Could you set down the full listing, unchanged?

= = =

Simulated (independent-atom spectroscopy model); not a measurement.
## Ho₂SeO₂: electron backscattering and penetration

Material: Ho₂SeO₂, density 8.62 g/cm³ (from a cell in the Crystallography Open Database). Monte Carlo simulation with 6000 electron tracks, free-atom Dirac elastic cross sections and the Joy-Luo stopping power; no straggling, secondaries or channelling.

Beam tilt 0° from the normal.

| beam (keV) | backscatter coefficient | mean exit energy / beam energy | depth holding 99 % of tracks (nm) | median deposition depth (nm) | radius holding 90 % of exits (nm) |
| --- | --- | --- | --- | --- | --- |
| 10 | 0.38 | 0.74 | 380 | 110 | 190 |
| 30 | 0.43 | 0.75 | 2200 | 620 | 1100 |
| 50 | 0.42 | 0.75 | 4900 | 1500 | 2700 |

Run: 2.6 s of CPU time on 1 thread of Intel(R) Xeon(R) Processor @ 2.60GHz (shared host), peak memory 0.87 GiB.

= = =

> _Written reply_:
Simulated (independent-atom spectroscopy model); not a measurement.
## Ho₂SeO₂: electron backscattering and penetration

Material: Ho₂SeO₂, density 8.62 g/cm³ (from a cell in the Crystallography Open Database). Monte Carlo simulation with 6000 electron tracks, free-atom Dirac elastic cross sections and the Joy-Luo stopping power; no straggling, secondaries or channelling.

Beam tilt 0° from the normal.

| beam (keV) | backscatter coefficient | mean exit energy / beam energy | depth holding 99 % of tracks (nm) | median deposition depth (nm) | radius holding 90 % of exits (nm) |
| --- | --- | --- | --- | --- | --- |
| 10 | 0.38 | 0.74 | 380 | 110 | 190 |
| 30 | 0.43 | 0.75 | 2200 | 620 | 1100 |
| 50 | 0.42 | 0.75 | 4900 | 1500 | 2700 |

Run: 2.6 s of CPU time on 1 thread of Intel(R) Xeon(R) Processor @ 2.60GHz (shared host), peak memory 0.87 GiB.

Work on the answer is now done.